### BRIEF
Give back the entries exactly, ending with the "(The calculation used" line.

━━━━━ PROVIDED RECORDS ━━━━━

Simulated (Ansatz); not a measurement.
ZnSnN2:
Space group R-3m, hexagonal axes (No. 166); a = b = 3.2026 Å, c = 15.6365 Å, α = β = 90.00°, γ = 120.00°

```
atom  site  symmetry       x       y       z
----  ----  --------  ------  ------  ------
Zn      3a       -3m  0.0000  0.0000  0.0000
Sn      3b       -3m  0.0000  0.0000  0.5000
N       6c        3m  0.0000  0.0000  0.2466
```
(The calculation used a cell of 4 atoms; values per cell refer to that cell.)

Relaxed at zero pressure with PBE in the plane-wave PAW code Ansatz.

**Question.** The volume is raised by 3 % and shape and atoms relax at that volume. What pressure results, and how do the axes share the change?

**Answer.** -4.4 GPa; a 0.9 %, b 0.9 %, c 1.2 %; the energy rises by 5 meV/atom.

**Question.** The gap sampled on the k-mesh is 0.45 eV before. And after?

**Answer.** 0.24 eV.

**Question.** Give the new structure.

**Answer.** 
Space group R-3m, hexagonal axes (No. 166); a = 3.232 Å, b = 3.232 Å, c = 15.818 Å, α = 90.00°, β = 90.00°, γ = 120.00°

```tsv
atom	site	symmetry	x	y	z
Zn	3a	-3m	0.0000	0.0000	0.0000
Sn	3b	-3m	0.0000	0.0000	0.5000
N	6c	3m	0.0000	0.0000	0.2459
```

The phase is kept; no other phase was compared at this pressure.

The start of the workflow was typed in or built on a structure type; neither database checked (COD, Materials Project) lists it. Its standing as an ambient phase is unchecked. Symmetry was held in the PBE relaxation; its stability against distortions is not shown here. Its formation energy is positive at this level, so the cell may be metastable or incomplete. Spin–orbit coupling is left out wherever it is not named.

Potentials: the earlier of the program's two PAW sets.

━━━━━

### WRITTEN SOLUTION
Simulated (Ansatz); not a measurement.
ZnSnN2:
Space group R-3m, hexagonal axes (No. 166); a = b = 3.2026 Å, c = 15.6365 Å, α = β = 90.00°, γ = 120.00°

```
atom  site  symmetry       x       y       z
----  ----  --------  ------  ------  ------
Zn      3a       -3m  0.0000  0.0000  0.0000
Sn      3b       -3m  0.0000  0.0000  0.5000
N       6c        3m  0.0000  0.0000  0.2466
```
(The calculation used a cell of 4 atoms; values per cell refer to that cell.)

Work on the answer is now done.